EXERCISE: Exactly the lines from the top of the records below through the one containing "24.4 | -3.6 |" must be set down, with no line added or dropped.

DATA SECTION:
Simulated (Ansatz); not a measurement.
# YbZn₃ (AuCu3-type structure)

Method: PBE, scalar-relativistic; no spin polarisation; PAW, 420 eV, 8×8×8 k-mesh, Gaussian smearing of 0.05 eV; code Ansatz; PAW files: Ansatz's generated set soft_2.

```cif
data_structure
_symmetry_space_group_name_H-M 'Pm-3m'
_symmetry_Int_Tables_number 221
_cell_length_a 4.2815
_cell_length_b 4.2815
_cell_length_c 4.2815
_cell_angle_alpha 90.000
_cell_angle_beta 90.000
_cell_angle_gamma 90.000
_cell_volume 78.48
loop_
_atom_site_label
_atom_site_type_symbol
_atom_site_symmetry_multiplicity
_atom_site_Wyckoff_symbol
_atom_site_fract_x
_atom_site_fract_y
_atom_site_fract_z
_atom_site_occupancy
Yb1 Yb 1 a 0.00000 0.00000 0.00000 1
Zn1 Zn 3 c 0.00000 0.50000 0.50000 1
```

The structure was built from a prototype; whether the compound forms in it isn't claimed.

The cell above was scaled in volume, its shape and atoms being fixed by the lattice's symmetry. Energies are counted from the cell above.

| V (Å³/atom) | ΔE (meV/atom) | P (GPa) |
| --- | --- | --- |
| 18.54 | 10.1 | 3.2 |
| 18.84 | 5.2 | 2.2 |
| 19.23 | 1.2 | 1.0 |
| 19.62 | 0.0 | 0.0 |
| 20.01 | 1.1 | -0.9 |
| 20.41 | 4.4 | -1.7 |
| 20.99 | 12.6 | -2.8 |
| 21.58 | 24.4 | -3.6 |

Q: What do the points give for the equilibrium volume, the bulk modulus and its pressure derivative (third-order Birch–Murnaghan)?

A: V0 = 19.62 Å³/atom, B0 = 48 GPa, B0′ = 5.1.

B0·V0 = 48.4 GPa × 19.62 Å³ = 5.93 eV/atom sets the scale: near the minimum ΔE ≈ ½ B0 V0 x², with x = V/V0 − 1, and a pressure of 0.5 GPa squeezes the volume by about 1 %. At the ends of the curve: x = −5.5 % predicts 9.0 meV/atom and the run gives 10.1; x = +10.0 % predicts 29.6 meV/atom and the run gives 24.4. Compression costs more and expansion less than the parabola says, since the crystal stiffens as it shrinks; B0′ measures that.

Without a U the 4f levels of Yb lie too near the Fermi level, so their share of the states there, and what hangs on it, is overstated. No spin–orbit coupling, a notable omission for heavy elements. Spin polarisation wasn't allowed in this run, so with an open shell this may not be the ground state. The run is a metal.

EXPECTED ANSWER:
Simulated (Ansatz); not a measurement.
# YbZn₃ (AuCu3-type structure)

Method: PBE, scalar-relativistic; no spin polarisation; PAW, 420 eV, 8×8×8 k-mesh, Gaussian smearing of 0.05 eV; code Ansatz; PAW files: Ansatz's generated set soft_2.

```cif
data_structure
_symmetry_space_group_name_H-M 'Pm-3m'
_symmetry_Int_Tables_number 221
_cell_length_a 4.2815
_cell_length_b 4.2815
_cell_length_c 4.2815
_cell_angle_alpha 90.000
_cell_angle_beta 90.000
_cell_angle_gamma 90.000
_cell_volume 78.48
loop_
_atom_site_label
_atom_site_type_symbol
_atom_site_symmetry_multiplicity
_atom_site_Wyckoff_symbol
_atom_site_fract_x
_atom_site_fract_y
_atom_site_fract_z
_atom_site_occupancy
Yb1 Yb 1 a 0.00000 0.00000 0.00000 1
Zn1 Zn 3 c 0.00000 0.50000 0.50000 1
```

The structure was built from a prototype; whether the compound forms in it isn't claimed.

The cell above was scaled in volume, its shape and atoms being fixed by the lattice's symmetry. Energies are counted from the cell above.

| V (Å³/atom) | ΔE (meV/atom) | P (GPa) |
| --- | --- | --- |
| 18.54 | 10.1 | 3.2 |
| 18.84 | 5.2 | 2.2 |
| 19.23 | 1.2 | 1.0 |
| 19.62 | 0.0 | 0.0 |
| 20.01 | 1.1 | -0.9 |
| 20.41 | 4.4 | -1.7 |
| 20.99 | 12.6 | -2.8 |
| 21.58 | 24.4 | -3.6 |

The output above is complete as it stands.